>>>

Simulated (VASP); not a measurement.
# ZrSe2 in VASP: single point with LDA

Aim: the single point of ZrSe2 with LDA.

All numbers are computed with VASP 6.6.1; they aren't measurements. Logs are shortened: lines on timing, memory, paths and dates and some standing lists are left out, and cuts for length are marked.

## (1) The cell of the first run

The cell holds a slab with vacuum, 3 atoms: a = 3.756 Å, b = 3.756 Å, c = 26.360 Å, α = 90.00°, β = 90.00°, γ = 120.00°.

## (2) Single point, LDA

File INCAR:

<<<

[Work task]
Quote all of the entries exactly as they appear.

[Problem solution]
Simulated (VASP); not a measurement.
# ZrSe2 in VASP: single point with LDA

Aim: the single point of ZrSe2 with LDA.

All numbers are computed with VASP 6.6.1; they aren't measurements. Logs are shortened: lines on timing, memory, paths and dates and some standing lists are left out, and cuts for length are marked.

## (1) The cell of the first run

The cell holds a slab with vacuum, 3 atoms: a = 3.756 Å, b = 3.756 Å, c = 26.360 Å, α = 90.00°, β = 90.00°, γ = 120.00°.

## (2) Single point, LDA

File INCAR:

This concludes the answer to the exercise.